▶ **DATA TO EXAMINE**:
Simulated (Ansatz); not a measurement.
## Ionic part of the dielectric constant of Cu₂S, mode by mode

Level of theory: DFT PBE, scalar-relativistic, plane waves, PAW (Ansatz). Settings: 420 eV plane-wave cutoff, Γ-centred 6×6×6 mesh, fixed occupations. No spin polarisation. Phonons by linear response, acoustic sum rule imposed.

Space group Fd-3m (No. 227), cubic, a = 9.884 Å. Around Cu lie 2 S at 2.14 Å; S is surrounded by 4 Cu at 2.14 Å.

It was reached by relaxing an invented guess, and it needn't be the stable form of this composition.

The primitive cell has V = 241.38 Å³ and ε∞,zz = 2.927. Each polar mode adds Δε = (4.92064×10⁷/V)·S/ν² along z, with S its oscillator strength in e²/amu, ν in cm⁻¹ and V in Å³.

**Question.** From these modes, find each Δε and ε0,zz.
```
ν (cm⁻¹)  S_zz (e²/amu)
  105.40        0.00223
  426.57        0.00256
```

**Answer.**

▶ **ASSIGNED TASK**: Set down the records above once more, exactly as they stand.

▶ **RESPONSE AREA**:
Simulated (Ansatz); not a measurement.
## Ionic part of the dielectric constant of Cu₂S, mode by mode

Level of theory: DFT PBE, scalar-relativistic, plane waves, PAW (Ansatz). Settings: 420 eV plane-wave cutoff, Γ-centred 6×6×6 mesh, fixed occupations. No spin polarisation. Phonons by linear response, acoustic sum rule imposed.

Space group Fd-3m (No. 227), cubic, a = 9.884 Å. Around Cu lie 2 S at 2.14 Å; S is surrounded by 4 Cu at 2.14 Å.

It was reached by relaxing an invented guess, and it needn't be the stable form of this composition.

The primitive cell has V = 241.38 Å³ and ε∞,zz = 2.927. Each polar mode adds Δε = (4.92064×10⁷/V)·S/ν² along z, with S its oscillator strength in e²/amu, ν in cm⁻¹ and V in Å³.

**Question.** From these modes, find each Δε and ε0,zz.
```
ν (cm⁻¹)  S_zz (e²/amu)
  105.40        0.00223
  426.57        0.00256
```

**Answer.**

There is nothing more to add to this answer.